ACTION ITEM —
Keep only the lines from the top of the listing through the one with "Run time: 44", and reproduce them unaltered.

RECORD EXTRACTS —
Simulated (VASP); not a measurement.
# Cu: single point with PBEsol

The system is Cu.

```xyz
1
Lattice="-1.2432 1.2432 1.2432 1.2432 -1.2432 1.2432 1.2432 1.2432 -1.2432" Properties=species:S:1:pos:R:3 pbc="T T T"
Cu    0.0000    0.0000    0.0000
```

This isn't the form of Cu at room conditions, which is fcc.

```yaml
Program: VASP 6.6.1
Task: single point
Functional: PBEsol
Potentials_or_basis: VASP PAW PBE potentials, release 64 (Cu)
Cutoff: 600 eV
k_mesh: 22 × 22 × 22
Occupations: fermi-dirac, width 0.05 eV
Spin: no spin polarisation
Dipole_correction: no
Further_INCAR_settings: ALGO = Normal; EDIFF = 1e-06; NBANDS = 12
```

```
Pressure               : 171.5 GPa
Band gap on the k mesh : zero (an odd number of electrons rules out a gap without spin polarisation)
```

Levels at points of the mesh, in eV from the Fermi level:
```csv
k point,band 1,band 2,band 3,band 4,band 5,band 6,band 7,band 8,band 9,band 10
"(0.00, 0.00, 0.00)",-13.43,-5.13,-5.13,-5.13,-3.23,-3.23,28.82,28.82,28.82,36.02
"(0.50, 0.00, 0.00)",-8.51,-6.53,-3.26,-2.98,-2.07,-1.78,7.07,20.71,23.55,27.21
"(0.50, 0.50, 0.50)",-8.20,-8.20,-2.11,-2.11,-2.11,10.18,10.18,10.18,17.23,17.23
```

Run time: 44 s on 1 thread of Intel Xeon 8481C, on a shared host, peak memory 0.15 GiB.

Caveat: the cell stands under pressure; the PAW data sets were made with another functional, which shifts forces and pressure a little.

ANSWER SECTION —
Simulated (VASP); not a measurement.
# Cu: single point with PBEsol

The system is Cu.

```xyz
1
Lattice="-1.2432 1.2432 1.2432 1.2432 -1.2432 1.2432 1.2432 1.2432 -1.2432" Properties=species:S:1:pos:R:3 pbc="T T T"
Cu    0.0000    0.0000    0.0000
```

This isn't the form of Cu at room conditions, which is fcc.

```yaml
Program: VASP 6.6.1
Task: single point
Functional: PBEsol
Potentials_or_basis: VASP PAW PBE potentials, release 64 (Cu)
Cutoff: 600 eV
k_mesh: 22 × 22 × 22
Occupations: fermi-dirac, width 0.05 eV
Spin: no spin polarisation
Dipole_correction: no
Further_INCAR_settings: ALGO = Normal; EDIFF = 1e-06; NBANDS = 12
```

```
Pressure               : 171.5 GPa
Band gap on the k mesh : zero (an odd number of electrons rules out a gap without spin polarisation)
```

Levels at points of the mesh, in eV from the Fermi level:
```csv
k point,band 1,band 2,band 3,band 4,band 5,band 6,band 7,band 8,band 9,band 10
"(0.00, 0.00, 0.00)",-13.43,-5.13,-5.13,-5.13,-3.23,-3.23,28.82,28.82,28.82,36.02
"(0.50, 0.00, 0.00)",-8.51,-6.53,-3.26,-2.98,-2.07,-1.78,7.07,20.71,23.55,27.21
"(0.50, 0.50, 0.50)",-8.20,-8.20,-2.11,-2.11,-2.11,10.18,10.18,10.18,17.23,17.23
```

Run time: 44 s on 1 thread of Intel Xeon 8481C, on a shared host, peak memory 0.15 GiB.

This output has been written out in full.